Give again the entries below exactly, beginning at the first line and ending at the line with "-399 J/K at 973 K.".

=====
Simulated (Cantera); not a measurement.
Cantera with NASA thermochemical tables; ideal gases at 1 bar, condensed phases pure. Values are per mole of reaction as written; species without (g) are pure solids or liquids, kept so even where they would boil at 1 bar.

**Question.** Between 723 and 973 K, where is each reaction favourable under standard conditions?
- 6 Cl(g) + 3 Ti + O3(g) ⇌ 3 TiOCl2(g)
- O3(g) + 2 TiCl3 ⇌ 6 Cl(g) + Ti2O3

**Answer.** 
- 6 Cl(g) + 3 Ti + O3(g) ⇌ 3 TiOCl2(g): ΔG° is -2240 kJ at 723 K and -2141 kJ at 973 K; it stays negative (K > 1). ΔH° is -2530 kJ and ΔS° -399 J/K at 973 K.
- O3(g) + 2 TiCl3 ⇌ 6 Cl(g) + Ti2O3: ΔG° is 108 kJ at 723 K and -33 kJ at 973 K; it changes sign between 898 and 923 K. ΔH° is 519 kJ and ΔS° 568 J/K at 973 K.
=====

Written reply:
Simulated (Cantera); not a measurement.
Cantera with NASA thermochemical tables; ideal gases at 1 bar, condensed phases pure. Values are per mole of reaction as written; species without (g) are pure solids or liquids, kept so even where they would boil at 1 bar.

**Question.** Between 723 and 973 K, where is each reaction favourable under standard conditions?
- 6 Cl(g) + 3 Ti + O3(g) ⇌ 3 TiOCl2(g)
- O3(g) + 2 TiCl3 ⇌ 6 Cl(g) + Ti2O3

**Answer.** 
- 6 Cl(g) + 3 Ti + O3(g) ⇌ 3 TiOCl2(g): ΔG° is -2240 kJ at 723 K and -2141 kJ at 973 K; it stays negative (K > 1). ΔH° is -2530 kJ and ΔS° -399 J/K at 973 K.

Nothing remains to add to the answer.